>>>

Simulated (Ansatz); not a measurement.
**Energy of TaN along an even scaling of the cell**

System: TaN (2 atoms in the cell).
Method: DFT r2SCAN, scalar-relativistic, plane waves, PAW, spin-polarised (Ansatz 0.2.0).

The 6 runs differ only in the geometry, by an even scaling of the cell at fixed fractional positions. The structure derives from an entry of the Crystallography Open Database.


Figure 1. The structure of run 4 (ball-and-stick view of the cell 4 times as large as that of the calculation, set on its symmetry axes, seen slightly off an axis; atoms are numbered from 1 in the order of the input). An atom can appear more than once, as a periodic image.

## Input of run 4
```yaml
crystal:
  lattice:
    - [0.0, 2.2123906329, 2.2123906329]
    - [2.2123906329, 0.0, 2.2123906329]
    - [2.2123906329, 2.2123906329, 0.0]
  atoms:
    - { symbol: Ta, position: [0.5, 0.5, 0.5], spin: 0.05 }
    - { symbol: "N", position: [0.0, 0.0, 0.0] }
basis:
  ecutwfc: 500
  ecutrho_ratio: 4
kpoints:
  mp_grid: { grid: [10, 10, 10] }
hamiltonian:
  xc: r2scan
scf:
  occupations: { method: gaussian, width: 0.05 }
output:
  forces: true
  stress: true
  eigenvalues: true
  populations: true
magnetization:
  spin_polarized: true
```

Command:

<<<

Reproduce each record exactly as written above.

Simulated (Ansatz); not a measurement.
**Energy of TaN along an even scaling of the cell**

System: TaN (2 atoms in the cell).
Method: DFT r2SCAN, scalar-relativistic, plane waves, PAW, spin-polarised (Ansatz 0.2.0).

The 6 runs differ only in the geometry, by an even scaling of the cell at fixed fractional positions. The structure derives from an entry of the Crystallography Open Database.


Figure 1. The structure of run 4 (ball-and-stick view of the cell 4 times as large as that of the calculation, set on its symmetry axes, seen slightly off an axis; atoms are numbered from 1 in the order of the input). An atom can appear more than once, as a periodic image.

## Input of run 4
```yaml
crystal:
  lattice:
    - [0.0, 2.2123906329, 2.2123906329]
    - [2.2123906329, 0.0, 2.2123906329]
    - [2.2123906329, 2.2123906329, 0.0]
  atoms:
    - { symbol: Ta, position: [0.5, 0.5, 0.5], spin: 0.05 }
    - { symbol: "N", position: [0.0, 0.0, 0.0] }
basis:
  ecutwfc: 500
  ecutrho_ratio: 4
kpoints:
  mp_grid: { grid: [10, 10, 10] }
hamiltonian:
  xc: r2scan
scf:
  occupations: { method: gaussian, width: 0.05 }
output:
  forces: true
  stress: true
  eigenvalues: true
  populations: true
magnetization:
  spin_polarized: true
```

Command:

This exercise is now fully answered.